Data records START

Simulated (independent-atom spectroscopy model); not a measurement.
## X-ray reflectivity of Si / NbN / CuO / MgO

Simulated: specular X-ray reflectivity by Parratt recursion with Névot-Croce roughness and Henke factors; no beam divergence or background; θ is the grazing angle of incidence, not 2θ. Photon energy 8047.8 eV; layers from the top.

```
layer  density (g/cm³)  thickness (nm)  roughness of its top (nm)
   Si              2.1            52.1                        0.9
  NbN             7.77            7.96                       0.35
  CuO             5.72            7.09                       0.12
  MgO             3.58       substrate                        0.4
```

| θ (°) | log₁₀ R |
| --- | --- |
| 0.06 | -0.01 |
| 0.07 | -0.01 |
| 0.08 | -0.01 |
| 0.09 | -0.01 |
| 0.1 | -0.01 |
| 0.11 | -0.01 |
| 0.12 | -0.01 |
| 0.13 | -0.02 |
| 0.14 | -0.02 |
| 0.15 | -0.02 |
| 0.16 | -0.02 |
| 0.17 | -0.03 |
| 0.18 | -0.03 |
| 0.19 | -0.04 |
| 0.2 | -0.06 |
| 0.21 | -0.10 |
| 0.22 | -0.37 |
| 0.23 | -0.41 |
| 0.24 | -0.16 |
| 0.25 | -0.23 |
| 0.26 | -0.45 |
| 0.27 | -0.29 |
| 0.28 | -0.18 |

Data records END

[Task item]:
The material is to be written out once more, exactly and in full.

[Task result]:
Simulated (independent-atom spectroscopy model); not a measurement.
## X-ray reflectivity of Si / NbN / CuO / MgO

Simulated: specular X-ray reflectivity by Parratt recursion with Névot-Croce roughness and Henke factors; no beam divergence or background; θ is the grazing angle of incidence, not 2θ. Photon energy 8047.8 eV; layers from the top.

```
layer  density (g/cm³)  thickness (nm)  roughness of its top (nm)
   Si              2.1            52.1                        0.9
  NbN             7.77            7.96                       0.35
  CuO             5.72            7.09                       0.12
  MgO             3.58       substrate                        0.4
```

| θ (°) | log₁₀ R |
| --- | --- |
| 0.06 | -0.01 |
| 0.07 | -0.01 |
| 0.08 | -0.01 |
| 0.09 | -0.01 |
| 0.1 | -0.01 |
| 0.11 | -0.01 |
| 0.12 | -0.01 |
| 0.13 | -0.02 |
| 0.14 | -0.02 |
| 0.15 | -0.02 |
| 0.16 | -0.02 |
| 0.17 | -0.03 |
| 0.18 | -0.03 |
| 0.19 | -0.04 |
| 0.2 | -0.06 |
| 0.21 | -0.10 |
| 0.22 | -0.37 |
| 0.23 | -0.41 |
| 0.24 | -0.16 |
| 0.25 | -0.23 |
| 0.26 | -0.45 |
| 0.27 | -0.29 |
| 0.28 | -0.18 |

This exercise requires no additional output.